ACTIVITY:
The lines below starting at the line containing "Computed with UKS" and ending at the line containing "Summarise the run." are to be repeated exactly, with both ends kept and nothing else added.

Start of EXTRACTED ENTRIES
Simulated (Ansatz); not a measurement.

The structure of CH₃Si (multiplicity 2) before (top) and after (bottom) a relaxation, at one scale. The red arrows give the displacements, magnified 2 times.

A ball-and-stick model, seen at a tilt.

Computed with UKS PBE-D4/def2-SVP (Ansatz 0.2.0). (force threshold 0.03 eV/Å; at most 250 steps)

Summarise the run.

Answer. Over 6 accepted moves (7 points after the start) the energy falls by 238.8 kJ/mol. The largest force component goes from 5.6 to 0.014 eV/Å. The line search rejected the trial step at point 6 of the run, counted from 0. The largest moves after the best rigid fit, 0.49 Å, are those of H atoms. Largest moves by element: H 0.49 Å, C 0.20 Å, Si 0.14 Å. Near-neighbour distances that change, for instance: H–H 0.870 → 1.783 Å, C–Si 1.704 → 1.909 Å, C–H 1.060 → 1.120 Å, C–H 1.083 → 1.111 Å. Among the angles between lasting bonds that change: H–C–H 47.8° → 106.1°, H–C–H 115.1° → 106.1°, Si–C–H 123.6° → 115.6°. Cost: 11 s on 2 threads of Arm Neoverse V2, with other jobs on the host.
End of EXTRACTED ENTRIES

WORKED SOLUTION:
Computed with UKS PBE-D4/def2-SVP (Ansatz 0.2.0). (force threshold 0.03 eV/Å; at most 250 steps)

Summarise the run.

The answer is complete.